+++ ENTRIES SUPPLIED

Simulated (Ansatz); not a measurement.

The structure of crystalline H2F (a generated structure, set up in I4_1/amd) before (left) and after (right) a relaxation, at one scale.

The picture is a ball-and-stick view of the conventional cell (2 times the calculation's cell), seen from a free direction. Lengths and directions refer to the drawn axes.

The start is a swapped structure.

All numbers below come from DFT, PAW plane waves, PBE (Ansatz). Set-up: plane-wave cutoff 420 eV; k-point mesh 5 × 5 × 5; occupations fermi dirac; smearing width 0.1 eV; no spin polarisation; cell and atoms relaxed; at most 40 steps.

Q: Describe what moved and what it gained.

++++++

**WORK REQUEST**
The data above needs to be retyped in full, exactly as given.

**TASK RESPONSE**
Simulated (Ansatz); not a measurement.

The structure of crystalline H2F (a generated structure, set up in I4_1/amd) before (left) and after (right) a relaxation, at one scale.

The picture is a ball-and-stick view of the conventional cell (2 times the calculation's cell), seen from a free direction. Lengths and directions refer to the drawn axes.

The start is a swapped structure.

All numbers below come from DFT, PAW plane waves, PBE (Ansatz). Set-up: plane-wave cutoff 420 eV; k-point mesh 5 × 5 × 5; occupations fermi dirac; smearing width 0.1 eV; no spin polarisation; cell and atoms relaxed; at most 40 steps.

Q: Describe what moved and what it gained.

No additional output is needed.